Beginning with the first line below, please restate each line exactly, down to and including the line containing "Method: Kohn-Sham DFT".

(DATA RECORDS)

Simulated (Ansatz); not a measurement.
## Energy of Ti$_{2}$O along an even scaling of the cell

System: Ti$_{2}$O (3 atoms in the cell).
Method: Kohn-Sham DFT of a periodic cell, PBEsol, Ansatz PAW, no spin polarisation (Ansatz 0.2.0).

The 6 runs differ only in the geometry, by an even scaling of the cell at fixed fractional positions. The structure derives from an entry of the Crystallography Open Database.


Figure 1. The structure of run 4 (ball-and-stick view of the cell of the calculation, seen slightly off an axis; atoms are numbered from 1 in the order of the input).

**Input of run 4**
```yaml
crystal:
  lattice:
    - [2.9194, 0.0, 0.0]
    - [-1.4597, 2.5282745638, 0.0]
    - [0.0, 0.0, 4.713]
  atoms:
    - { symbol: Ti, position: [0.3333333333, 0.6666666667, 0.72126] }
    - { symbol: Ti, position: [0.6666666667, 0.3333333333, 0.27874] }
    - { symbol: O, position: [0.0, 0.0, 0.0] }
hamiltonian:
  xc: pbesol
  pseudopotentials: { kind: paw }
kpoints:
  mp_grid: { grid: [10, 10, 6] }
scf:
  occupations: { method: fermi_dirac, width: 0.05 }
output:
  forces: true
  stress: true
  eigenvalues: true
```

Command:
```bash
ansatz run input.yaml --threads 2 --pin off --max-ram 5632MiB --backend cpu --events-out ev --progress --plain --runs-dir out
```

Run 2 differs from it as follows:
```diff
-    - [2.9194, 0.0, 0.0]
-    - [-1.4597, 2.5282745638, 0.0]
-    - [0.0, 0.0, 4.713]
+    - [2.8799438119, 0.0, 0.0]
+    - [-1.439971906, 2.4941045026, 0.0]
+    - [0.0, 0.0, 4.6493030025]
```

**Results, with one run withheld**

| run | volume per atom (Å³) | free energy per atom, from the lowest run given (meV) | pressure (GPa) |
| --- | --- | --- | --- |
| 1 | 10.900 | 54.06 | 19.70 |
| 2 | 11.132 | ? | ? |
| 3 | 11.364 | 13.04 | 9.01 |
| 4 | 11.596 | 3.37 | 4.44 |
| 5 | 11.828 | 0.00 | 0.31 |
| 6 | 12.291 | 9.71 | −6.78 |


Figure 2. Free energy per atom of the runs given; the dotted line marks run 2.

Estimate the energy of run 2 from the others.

(End DATA RECORDS)

▸ RESULT
Simulated (Ansatz); not a measurement.
## Energy of Ti$_{2}$O along an even scaling of the cell

System: Ti$_{2}$O (3 atoms in the cell).
Method: Kohn-Sham DFT of a periodic cell, PBEsol, Ansatz PAW, no spin polarisation (Ansatz 0.2.0).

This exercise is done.